→ INFORMATION PROVIDED:
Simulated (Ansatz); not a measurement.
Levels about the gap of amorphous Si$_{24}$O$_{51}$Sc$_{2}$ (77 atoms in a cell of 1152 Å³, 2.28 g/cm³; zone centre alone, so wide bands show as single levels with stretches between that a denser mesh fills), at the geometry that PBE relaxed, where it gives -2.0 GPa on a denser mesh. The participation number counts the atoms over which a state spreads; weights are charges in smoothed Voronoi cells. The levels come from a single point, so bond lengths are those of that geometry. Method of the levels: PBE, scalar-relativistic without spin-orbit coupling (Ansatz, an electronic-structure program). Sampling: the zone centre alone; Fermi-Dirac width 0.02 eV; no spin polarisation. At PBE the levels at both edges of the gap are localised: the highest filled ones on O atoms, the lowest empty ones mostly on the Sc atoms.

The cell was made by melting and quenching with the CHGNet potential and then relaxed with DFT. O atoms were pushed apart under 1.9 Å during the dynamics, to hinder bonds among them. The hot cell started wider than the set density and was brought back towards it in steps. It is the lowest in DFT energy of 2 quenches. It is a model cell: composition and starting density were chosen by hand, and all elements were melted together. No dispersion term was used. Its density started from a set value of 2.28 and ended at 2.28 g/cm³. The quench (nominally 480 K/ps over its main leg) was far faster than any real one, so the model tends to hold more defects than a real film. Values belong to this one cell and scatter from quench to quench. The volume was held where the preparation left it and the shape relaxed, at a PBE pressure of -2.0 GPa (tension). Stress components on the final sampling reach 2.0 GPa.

→ WORK REQUEST: Retype the material above in full, keeping every word as it stands.

→ TASK ANSWER:
Simulated (Ansatz); not a measurement.
Levels about the gap of amorphous Si$_{24}$O$_{51}$Sc$_{2}$ (77 atoms in a cell of 1152 Å³, 2.28 g/cm³; zone centre alone, so wide bands show as single levels with stretches between that a denser mesh fills), at the geometry that PBE relaxed, where it gives -2.0 GPa on a denser mesh. The participation number counts the atoms over which a state spreads; weights are charges in smoothed Voronoi cells. The levels come from a single point, so bond lengths are those of that geometry. Method of the levels: PBE, scalar-relativistic without spin-orbit coupling (Ansatz, an electronic-structure program). Sampling: the zone centre alone; Fermi-Dirac width 0.02 eV; no spin polarisation. At PBE the levels at both edges of the gap are localised: the highest filled ones on O atoms, the lowest empty ones mostly on the Sc atoms.

The cell was made by melting and quenching with the CHGNet potential and then relaxed with DFT. O atoms were pushed apart under 1.9 Å during the dynamics, to hinder bonds among them. The hot cell started wider than the set density and was brought back towards it in steps. It is the lowest in DFT energy of 2 quenches. It is a model cell: composition and starting density were chosen by hand, and all elements were melted together. No dispersion term was used. Its density started from a set value of 2.28 and ended at 2.28 g/cm³. The quench (nominally 480 K/ps over its main leg) was far faster than any real one, so the model tends to hold more defects than a real film. Values belong to this one cell and scatter from quench to quench. The volume was held where the preparation left it and the shape relaxed, at a PBE pressure of -2.0 GPa (tension). Stress components on the final sampling reach 2.0 GPa.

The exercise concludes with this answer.